::::::

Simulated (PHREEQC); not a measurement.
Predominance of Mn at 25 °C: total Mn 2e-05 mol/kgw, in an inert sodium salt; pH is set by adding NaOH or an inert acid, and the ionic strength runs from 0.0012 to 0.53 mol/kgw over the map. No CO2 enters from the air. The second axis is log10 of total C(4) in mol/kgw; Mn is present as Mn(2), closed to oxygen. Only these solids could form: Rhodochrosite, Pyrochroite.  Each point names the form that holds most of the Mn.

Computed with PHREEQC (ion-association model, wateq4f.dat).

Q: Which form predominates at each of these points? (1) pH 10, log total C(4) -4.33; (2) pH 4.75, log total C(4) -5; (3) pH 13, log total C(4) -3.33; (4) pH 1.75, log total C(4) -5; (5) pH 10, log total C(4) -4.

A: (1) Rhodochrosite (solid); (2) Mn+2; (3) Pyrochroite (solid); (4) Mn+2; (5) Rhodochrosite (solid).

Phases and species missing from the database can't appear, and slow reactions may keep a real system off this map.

::::::

--- Brief ---
Could you reproduce exactly the lines of the entries above, from the one with "Q: Which form" through the one with "A: (1) Rhodochrosite", and nothing else?

--- Written answer ---
Q: Which form predominates at each of these points? (1) pH 10, log total C(4) -4.33; (2) pH 4.75, log total C(4) -5; (3) pH 13, log total C(4) -3.33; (4) pH 1.75, log total C(4) -5; (5) pH 10, log total C(4) -4.

A: (1) Rhodochrosite (solid); (2) Mn+2; (3) Pyrochroite (solid); (4) Mn+2; (5) Rhodochrosite (solid).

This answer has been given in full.